☆ ☆ ☆ ☆ ☆ ☆ ☆

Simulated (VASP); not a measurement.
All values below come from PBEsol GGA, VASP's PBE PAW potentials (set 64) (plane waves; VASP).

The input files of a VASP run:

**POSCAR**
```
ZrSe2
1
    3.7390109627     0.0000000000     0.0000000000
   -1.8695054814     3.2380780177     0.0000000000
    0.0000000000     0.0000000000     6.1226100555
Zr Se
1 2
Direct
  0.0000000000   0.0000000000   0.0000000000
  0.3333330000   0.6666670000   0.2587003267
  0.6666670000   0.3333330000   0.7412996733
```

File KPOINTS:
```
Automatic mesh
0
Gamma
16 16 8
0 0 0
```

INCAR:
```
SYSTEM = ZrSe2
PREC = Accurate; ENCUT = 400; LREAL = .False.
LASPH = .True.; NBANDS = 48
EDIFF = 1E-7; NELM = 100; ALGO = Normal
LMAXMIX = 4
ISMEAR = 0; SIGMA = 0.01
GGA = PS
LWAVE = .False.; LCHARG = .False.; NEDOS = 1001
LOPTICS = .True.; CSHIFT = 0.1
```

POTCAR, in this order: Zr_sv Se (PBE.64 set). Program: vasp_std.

☆ ☆ ☆ ☆ ☆ ☆ ☆

■ **Work request**
Output each line of the material exactly, keeping every word as it appears.

■ **Your response**
Simulated (VASP); not a measurement.
All values below come from PBEsol GGA, VASP's PBE PAW potentials (set 64) (plane waves; VASP).

The input files of a VASP run:

**POSCAR**
```
ZrSe2
1
    3.7390109627     0.0000000000     0.0000000000
   -1.8695054814     3.2380780177     0.0000000000
    0.0000000000     0.0000000000     6.1226100555
Zr Se
1 2
Direct
  0.0000000000   0.0000000000   0.0000000000
  0.3333330000   0.6666670000   0.2587003267
  0.6666670000   0.3333330000   0.7412996733
```

File KPOINTS:
```
Automatic mesh
0
Gamma
16 16 8
0 0 0
```

INCAR:
```
SYSTEM = ZrSe2
PREC = Accurate; ENCUT = 400; LREAL = .False.
LASPH = .True.; NBANDS = 48
EDIFF = 1E-7; NELM = 100; ALGO = Normal
LMAXMIX = 4
ISMEAR = 0; SIGMA = 0.01
GGA = PS
LWAVE = .False.; LCHARG = .False.; NEDOS = 1001
LOPTICS = .True.; CSHIFT = 0.1
```

POTCAR, in this order: Zr_sv Se (PBE.64 set). Program: vasp_std.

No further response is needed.